▸ **REQUIRED ACTION**:
Print the listing exactly, but only as far as the line containing "on the effect?". The first line and that line are both included.

▸ **SUPPLIED DATA**:
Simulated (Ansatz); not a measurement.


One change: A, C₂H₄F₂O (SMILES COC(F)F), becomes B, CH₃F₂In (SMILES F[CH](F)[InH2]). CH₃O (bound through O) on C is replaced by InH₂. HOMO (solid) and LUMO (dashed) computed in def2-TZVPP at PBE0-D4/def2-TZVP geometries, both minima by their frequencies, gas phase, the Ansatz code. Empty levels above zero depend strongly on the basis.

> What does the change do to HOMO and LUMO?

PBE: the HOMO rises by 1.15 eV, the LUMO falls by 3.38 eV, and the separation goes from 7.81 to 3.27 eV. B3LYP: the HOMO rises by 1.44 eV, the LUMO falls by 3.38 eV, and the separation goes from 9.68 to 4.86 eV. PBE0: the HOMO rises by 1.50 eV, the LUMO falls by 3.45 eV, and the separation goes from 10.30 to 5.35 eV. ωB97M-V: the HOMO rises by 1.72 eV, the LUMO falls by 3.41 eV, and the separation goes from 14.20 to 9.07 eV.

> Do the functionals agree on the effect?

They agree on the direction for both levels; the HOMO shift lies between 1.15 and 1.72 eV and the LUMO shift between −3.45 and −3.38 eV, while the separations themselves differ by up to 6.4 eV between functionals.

▸ **EXERCISE RESPONSE**:
Simulated (Ansatz); not a measurement.


One change: A, C₂H₄F₂O (SMILES COC(F)F), becomes B, CH₃F₂In (SMILES F[CH](F)[InH2]). CH₃O (bound through O) on C is replaced by InH₂. HOMO (solid) and LUMO (dashed) computed in def2-TZVPP at PBE0-D4/def2-TZVP geometries, both minima by their frequencies, gas phase, the Ansatz code. Empty levels above zero depend strongly on the basis.

> What does the change do to HOMO and LUMO?

PBE: the HOMO rises by 1.15 eV, the LUMO falls by 3.38 eV, and the separation goes from 7.81 to 3.27 eV. B3LYP: the HOMO rises by 1.44 eV, the LUMO falls by 3.38 eV, and the separation goes from 9.68 to 4.86 eV. PBE0: the HOMO rises by 1.50 eV, the LUMO falls by 3.45 eV, and the separation goes from 10.30 to 5.35 eV. ωB97M-V: the HOMO rises by 1.72 eV, the LUMO falls by 3.41 eV, and the separation goes from 14.20 to 9.07 eV.

> Do the functionals agree on the effect?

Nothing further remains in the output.